EXTRACTED MATERIAL -

════════

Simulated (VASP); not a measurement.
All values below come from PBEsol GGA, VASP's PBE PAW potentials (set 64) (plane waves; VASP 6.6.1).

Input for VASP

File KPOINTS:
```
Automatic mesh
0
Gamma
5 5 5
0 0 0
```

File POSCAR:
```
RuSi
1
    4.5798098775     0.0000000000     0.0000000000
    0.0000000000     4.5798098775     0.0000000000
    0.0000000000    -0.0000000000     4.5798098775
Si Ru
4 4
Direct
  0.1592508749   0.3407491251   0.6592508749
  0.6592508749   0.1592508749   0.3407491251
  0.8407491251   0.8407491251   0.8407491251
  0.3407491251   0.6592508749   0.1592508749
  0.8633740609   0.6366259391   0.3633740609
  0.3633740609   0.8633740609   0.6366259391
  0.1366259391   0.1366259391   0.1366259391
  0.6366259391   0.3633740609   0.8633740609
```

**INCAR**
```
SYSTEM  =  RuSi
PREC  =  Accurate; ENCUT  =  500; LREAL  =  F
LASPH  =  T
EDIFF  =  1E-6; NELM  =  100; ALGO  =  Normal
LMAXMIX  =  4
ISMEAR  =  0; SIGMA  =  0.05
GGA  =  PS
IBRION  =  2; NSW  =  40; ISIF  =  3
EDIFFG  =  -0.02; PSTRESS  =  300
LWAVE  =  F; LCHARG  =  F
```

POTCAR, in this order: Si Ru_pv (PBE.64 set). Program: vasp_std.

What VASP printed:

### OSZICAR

════════

WORK ITEM - Among the records above, a stretch begins at the line containing "All values below" and ends at the line containing "POTCAR, in this". Restate that stretch word for word, and nothing else.

YOUR RESPONSE -
All values below come from PBEsol GGA, VASP's PBE PAW potentials (set 64) (plane waves; VASP 6.6.1).

Input for VASP

File KPOINTS:
```
Automatic mesh
0
Gamma
5 5 5
0 0 0
```

File POSCAR:
```
RuSi
1
    4.5798098775     0.0000000000     0.0000000000
    0.0000000000     4.5798098775     0.0000000000
    0.0000000000    -0.0000000000     4.5798098775
Si Ru
4 4
Direct
  0.1592508749   0.3407491251   0.6592508749
  0.6592508749   0.1592508749   0.3407491251
  0.8407491251   0.8407491251   0.8407491251
  0.3407491251   0.6592508749   0.1592508749
  0.8633740609   0.6366259391   0.3633740609
  0.3633740609   0.8633740609   0.6366259391
  0.1366259391   0.1366259391   0.1366259391
  0.6366259391   0.3633740609   0.8633740609
```

**INCAR**
```
SYSTEM  =  RuSi
PREC  =  Accurate; ENCUT  =  500; LREAL  =  F
LASPH  =  T
EDIFF  =  1E-6; NELM  =  100; ALGO  =  Normal
LMAXMIX  =  4
ISMEAR  =  0; SIGMA  =  0.05
GGA  =  PS
IBRION  =  2; NSW  =  40; ISIF  =  3
EDIFFG  =  -0.02; PSTRESS  =  300
LWAVE  =  F; LCHARG  =  F
```

POTCAR, in this order: Si Ru_pv (PBE.64 set). Program: vasp_std.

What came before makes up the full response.